ASSIGNMENT: What is needed here is a faithful repeat of every entry, with no character changed.

EXCERPTED DATA:
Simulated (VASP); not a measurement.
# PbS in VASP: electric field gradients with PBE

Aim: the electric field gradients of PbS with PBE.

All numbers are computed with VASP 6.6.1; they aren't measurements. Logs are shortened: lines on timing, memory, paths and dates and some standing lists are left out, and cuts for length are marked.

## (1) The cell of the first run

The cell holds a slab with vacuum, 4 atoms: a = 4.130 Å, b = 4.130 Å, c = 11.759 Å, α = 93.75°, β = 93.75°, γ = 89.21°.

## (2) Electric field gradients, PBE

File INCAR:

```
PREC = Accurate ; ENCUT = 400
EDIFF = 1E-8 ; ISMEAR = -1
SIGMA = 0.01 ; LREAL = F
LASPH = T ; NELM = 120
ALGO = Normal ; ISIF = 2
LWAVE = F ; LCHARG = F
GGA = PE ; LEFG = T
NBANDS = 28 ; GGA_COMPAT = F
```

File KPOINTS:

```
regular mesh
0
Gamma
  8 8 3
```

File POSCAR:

WRITTEN ANSWER:
Simulated (VASP); not a measurement.
# PbS in VASP: electric field gradients with PBE

Aim: the electric field gradients of PbS with PBE.

All numbers are computed with VASP 6.6.1; they aren't measurements. Logs are shortened: lines on timing, memory, paths and dates and some standing lists are left out, and cuts for length are marked.

## (1) The cell of the first run

The cell holds a slab with vacuum, 4 atoms: a = 4.130 Å, b = 4.130 Å, c = 11.759 Å, α = 93.75°, β = 93.75°, γ = 89.21°.

## (2) Electric field gradients, PBE

File INCAR:

```
PREC = Accurate ; ENCUT = 400
EDIFF = 1E-8 ; ISMEAR = -1
SIGMA = 0.01 ; LREAL = F
LASPH = T ; NELM = 120
ALGO = Normal ; ISIF = 2
LWAVE = F ; LCHARG = F
GGA = PE ; LEFG = T
NBANDS = 28 ; GGA_COMPAT = F
```

File KPOINTS:

```
regular mesh
0
Gamma
  8 8 3
```

File POSCAR:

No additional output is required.